★ ★ ★ ★ ★
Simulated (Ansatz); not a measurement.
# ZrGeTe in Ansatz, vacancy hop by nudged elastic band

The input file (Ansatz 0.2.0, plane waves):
★ ★ ★ ★ ★

Nothing in the entries should be skipped. Output them all exactly.

Simulated (Ansatz); not a measurement.
# ZrGeTe in Ansatz, vacancy hop by nudged elastic band

The input file (Ansatz 0.2.0, plane waves):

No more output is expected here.